-- RECORDED INFORMATION follows --

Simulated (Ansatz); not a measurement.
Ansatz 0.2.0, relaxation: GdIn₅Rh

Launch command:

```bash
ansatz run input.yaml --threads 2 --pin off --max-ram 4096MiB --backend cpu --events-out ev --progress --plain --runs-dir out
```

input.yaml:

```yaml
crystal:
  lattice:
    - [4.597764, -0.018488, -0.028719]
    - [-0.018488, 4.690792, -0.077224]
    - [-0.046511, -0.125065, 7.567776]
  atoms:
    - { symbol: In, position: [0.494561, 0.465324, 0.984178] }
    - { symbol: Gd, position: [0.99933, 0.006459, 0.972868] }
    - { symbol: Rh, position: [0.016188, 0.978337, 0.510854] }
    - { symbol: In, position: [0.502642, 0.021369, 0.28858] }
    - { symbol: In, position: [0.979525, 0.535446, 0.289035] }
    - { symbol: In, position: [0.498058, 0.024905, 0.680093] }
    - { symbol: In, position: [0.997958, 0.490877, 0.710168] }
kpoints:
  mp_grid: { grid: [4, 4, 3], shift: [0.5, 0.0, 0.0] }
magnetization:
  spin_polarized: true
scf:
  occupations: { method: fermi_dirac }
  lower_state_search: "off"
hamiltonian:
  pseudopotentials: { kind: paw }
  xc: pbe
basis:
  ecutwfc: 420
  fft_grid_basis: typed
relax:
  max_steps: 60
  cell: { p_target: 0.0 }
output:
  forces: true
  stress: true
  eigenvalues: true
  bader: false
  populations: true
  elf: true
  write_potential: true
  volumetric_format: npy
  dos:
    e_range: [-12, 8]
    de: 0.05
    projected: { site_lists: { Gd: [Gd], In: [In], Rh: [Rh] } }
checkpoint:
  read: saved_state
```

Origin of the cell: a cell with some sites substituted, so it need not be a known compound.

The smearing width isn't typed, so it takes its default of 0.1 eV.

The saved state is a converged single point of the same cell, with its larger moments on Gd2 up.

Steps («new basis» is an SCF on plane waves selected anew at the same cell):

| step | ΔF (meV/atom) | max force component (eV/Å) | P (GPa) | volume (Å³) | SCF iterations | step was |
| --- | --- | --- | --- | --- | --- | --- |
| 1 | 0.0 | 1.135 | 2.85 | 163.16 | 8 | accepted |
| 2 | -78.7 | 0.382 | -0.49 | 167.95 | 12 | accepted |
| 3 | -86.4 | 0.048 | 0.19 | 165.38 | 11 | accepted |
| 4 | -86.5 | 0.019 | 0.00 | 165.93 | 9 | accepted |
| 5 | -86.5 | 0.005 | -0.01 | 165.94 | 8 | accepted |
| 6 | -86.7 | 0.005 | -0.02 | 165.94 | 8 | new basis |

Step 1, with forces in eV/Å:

-- RECORDED INFORMATION concluded --

### WORK ITEM
Nothing but an exact copy of the lines from the first one above through the line holding "165.94 | 8 | accepted |" should be returned.

### SOLUTION
Simulated (Ansatz); not a measurement.
Ansatz 0.2.0, relaxation: GdIn₅Rh

Launch command:

```bash
ansatz run input.yaml --threads 2 --pin off --max-ram 4096MiB --backend cpu --events-out ev --progress --plain --runs-dir out
```

input.yaml:

```yaml
crystal:
  lattice:
    - [4.597764, -0.018488, -0.028719]
    - [-0.018488, 4.690792, -0.077224]
    - [-0.046511, -0.125065, 7.567776]
  atoms:
    - { symbol: In, position: [0.494561, 0.465324, 0.984178] }
    - { symbol: Gd, position: [0.99933, 0.006459, 0.972868] }
    - { symbol: Rh, position: [0.016188, 0.978337, 0.510854] }
    - { symbol: In, position: [0.502642, 0.021369, 0.28858] }
    - { symbol: In, position: [0.979525, 0.535446, 0.289035] }
    - { symbol: In, position: [0.498058, 0.024905, 0.680093] }
    - { symbol: In, position: [0.997958, 0.490877, 0.710168] }
kpoints:
  mp_grid: { grid: [4, 4, 3], shift: [0.5, 0.0, 0.0] }
magnetization:
  spin_polarized: true
scf:
  occupations: { method: fermi_dirac }
  lower_state_search: "off"
hamiltonian:
  pseudopotentials: { kind: paw }
  xc: pbe
basis:
  ecutwfc: 420
  fft_grid_basis: typed
relax:
  max_steps: 60
  cell: { p_target: 0.0 }
output:
  forces: true
  stress: true
  eigenvalues: true
  bader: false
  populations: true
  elf: true
  write_potential: true
  volumetric_format: npy
  dos:
    e_range: [-12, 8]
    de: 0.05
    projected: { site_lists: { Gd: [Gd], In: [In], Rh: [Rh] } }
checkpoint:
  read: saved_state
```

Origin of the cell: a cell with some sites substituted, so it need not be a known compound.

The smearing width isn't typed, so it takes its default of 0.1 eV.

The saved state is a converged single point of the same cell, with its larger moments on Gd2 up.

Steps («new basis» is an SCF on plane waves selected anew at the same cell):

| step | ΔF (meV/atom) | max force component (eV/Å) | P (GPa) | volume (Å³) | SCF iterations | step was |
| --- | --- | --- | --- | --- | --- | --- |
| 1 | 0.0 | 1.135 | 2.85 | 163.16 | 8 | accepted |
| 2 | -78.7 | 0.382 | -0.49 | 167.95 | 12 | accepted |
| 3 | -86.4 | 0.048 | 0.19 | 165.38 | 11 | accepted |
| 4 | -86.5 | 0.019 | 0.00 | 165.93 | 9 | accepted |
| 5 | -86.5 | 0.005 | -0.01 | 165.94 | 8 | accepted |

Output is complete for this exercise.